WORK ITEM
Output the data as it stands. Each line must match exactly.

RECORDED DATA
BEGIN
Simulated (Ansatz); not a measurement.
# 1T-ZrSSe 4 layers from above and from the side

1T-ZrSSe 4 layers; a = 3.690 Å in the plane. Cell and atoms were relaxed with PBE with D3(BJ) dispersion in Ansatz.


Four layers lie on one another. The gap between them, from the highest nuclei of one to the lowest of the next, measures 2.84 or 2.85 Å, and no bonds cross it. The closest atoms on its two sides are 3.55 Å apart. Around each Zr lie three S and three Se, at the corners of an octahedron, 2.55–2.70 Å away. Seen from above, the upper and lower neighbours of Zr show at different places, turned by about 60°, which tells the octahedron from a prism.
END

RESPONSE AREA
Simulated (Ansatz); not a measurement.
# 1T-ZrSSe 4 layers from above and from the side

1T-ZrSSe 4 layers; a = 3.690 Å in the plane. Cell and atoms were relaxed with PBE with D3(BJ) dispersion in Ansatz.


Four layers lie on one another. The gap between them, from the highest nuclei of one to the lowest of the next, measures 2.84 or 2.85 Å, and no bonds cross it. The closest atoms on its two sides are 3.55 Å apart. Around each Zr lie three S and three Se, at the corners of an octahedron, 2.55–2.70 Å away. Seen from above, the upper and lower neighbours of Zr show at different places, turned by about 60°, which tells the octahedron from a prism.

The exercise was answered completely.